*** SOURCE INFORMATION ***

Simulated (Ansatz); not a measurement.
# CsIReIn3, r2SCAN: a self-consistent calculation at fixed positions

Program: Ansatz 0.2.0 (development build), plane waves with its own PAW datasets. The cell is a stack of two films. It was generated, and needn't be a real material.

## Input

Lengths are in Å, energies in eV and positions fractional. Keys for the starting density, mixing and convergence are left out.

*** End of SOURCE INFORMATION ***

WORK ITEM -> Output the records above exactly, from their first line through the line that contains "Program: Ansatz 0.2.0", and add nothing.

YOUR RESPONSE ->
Simulated (Ansatz); not a measurement.
# CsIReIn3, r2SCAN: a self-consistent calculation at fixed positions

Program: Ansatz 0.2.0 (development build), plane waves with its own PAW datasets. The cell is a stack of two films. It was generated, and needn't be a real material.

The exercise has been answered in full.